• _EXERCISE_:
Please copy out all the data. Every detail stays the same.

• _GIVEN RECORDS_:
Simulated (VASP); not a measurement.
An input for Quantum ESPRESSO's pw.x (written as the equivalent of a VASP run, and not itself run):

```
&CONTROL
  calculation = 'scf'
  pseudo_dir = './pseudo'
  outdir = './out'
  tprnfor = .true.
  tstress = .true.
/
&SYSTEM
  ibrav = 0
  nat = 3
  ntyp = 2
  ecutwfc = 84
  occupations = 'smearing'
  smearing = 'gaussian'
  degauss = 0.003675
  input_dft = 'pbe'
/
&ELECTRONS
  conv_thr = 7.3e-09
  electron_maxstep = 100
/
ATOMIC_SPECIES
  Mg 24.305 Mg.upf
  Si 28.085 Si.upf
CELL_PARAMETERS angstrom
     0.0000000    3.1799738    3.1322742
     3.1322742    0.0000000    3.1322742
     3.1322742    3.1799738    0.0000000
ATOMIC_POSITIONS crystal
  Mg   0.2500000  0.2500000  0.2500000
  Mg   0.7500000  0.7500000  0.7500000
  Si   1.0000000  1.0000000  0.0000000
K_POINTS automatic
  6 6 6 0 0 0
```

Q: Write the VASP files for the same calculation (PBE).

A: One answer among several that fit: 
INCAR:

• _ANSWER SPACE_:
Simulated (VASP); not a measurement.
An input for Quantum ESPRESSO's pw.x (written as the equivalent of a VASP run, and not itself run):

```
&CONTROL
  calculation = 'scf'
  pseudo_dir = './pseudo'
  outdir = './out'
  tprnfor = .true.
  tstress = .true.
/
&SYSTEM
  ibrav = 0
  nat = 3
  ntyp = 2
  ecutwfc = 84
  occupations = 'smearing'
  smearing = 'gaussian'
  degauss = 0.003675
  input_dft = 'pbe'
/
&ELECTRONS
  conv_thr = 7.3e-09
  electron_maxstep = 100
/
ATOMIC_SPECIES
  Mg 24.305 Mg.upf
  Si 28.085 Si.upf
CELL_PARAMETERS angstrom
     0.0000000    3.1799738    3.1322742
     3.1322742    0.0000000    3.1322742
     3.1322742    3.1799738    0.0000000
ATOMIC_POSITIONS crystal
  Mg   0.2500000  0.2500000  0.2500000
  Mg   0.7500000  0.7500000  0.7500000
  Si   1.0000000  1.0000000  0.0000000
K_POINTS automatic
  6 6 6 0 0 0
```

Q: Write the VASP files for the same calculation (PBE).

A: One answer among several that fit: 
INCAR:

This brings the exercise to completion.